**Requirement:**
Retype the data exactly. Spelling and punctuation stay as they are.

**Information provided:**
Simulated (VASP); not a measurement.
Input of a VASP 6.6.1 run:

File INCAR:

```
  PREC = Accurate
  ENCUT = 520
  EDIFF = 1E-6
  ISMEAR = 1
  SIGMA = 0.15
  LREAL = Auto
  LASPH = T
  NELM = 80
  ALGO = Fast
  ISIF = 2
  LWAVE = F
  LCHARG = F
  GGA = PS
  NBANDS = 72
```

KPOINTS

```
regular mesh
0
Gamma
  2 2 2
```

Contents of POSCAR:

**Worked solution:**
Simulated (VASP); not a measurement.
Input of a VASP 6.6.1 run:

File INCAR:

```
  PREC = Accurate
  ENCUT = 520
  EDIFF = 1E-6
  ISMEAR = 1
  SIGMA = 0.15
  LREAL = Auto
  LASPH = T
  NELM = 80
  ALGO = Fast
  ISIF = 2
  LWAVE = F
  LCHARG = F
  GGA = PS
  NBANDS = 72
```

KPOINTS

```
regular mesh
0
Gamma
  2 2 2
```

Contents of POSCAR:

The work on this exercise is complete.